(Work task)
For the entries below, the result should be an exact transcription of the lines from the one with "C3H8B2OSi (SMILES B[Si]1(B)COC1=C)" up to and including the one with "C–O (1.37 Å): the", and only those.

____ Given data

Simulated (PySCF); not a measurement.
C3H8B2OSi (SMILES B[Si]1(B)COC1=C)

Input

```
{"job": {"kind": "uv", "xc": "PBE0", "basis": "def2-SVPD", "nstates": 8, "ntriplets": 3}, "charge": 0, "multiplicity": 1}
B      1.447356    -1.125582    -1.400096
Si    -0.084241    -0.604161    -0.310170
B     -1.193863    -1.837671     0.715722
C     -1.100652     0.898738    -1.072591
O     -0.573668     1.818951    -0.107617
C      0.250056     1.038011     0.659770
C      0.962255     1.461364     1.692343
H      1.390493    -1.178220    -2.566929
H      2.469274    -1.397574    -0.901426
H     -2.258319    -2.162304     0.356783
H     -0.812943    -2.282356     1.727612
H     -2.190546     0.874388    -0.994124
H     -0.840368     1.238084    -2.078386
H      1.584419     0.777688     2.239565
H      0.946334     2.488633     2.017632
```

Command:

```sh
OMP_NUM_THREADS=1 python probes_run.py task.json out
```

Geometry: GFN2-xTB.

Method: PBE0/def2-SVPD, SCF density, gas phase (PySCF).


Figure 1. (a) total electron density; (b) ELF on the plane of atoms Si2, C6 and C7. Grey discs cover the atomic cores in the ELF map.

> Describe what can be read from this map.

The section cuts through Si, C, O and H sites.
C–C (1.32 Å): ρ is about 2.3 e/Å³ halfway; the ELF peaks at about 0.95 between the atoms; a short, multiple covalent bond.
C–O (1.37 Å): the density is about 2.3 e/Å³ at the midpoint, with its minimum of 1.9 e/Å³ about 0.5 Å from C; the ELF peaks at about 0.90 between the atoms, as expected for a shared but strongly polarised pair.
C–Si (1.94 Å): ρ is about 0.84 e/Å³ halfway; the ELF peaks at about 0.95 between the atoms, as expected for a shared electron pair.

________

(Expected answer)
C3H8B2OSi (SMILES B[Si]1(B)COC1=C)

Input

```
{"job": {"kind": "uv", "xc": "PBE0", "basis": "def2-SVPD", "nstates": 8, "ntriplets": 3}, "charge": 0, "multiplicity": 1}
B      1.447356    -1.125582    -1.400096
Si    -0.084241    -0.604161    -0.310170
B     -1.193863    -1.837671     0.715722
C     -1.100652     0.898738    -1.072591
O     -0.573668     1.818951    -0.107617
C      0.250056     1.038011     0.659770
C      0.962255     1.461364     1.692343
H      1.390493    -1.178220    -2.566929
H      2.469274    -1.397574    -0.901426
H     -2.258319    -2.162304     0.356783
H     -0.812943    -2.282356     1.727612
H     -2.190546     0.874388    -0.994124
H     -0.840368     1.238084    -2.078386
H      1.584419     0.777688     2.239565
H      0.946334     2.488633     2.017632
```

Command:

```sh
OMP_NUM_THREADS=1 python probes_run.py task.json out
```

Geometry: GFN2-xTB.

Method: PBE0/def2-SVPD, SCF density, gas phase (PySCF).


Figure 1. (a) total electron density; (b) ELF on the plane of atoms Si2, C6 and C7. Grey discs cover the atomic cores in the ELF map.

> Describe what can be read from this map.

The section cuts through Si, C, O and H sites.
C–C (1.32 Å): ρ is about 2.3 e/Å³ halfway; the ELF peaks at about 0.95 between the atoms; a short, multiple covalent bond.
C–O (1.37 Å): the density is about 2.3 e/Å³ at the midpoint, with its minimum of 1.9 e/Å³ about 0.5 Å from C; the ELF peaks at about 0.90 between the atoms, as expected for a shared but strongly polarised pair.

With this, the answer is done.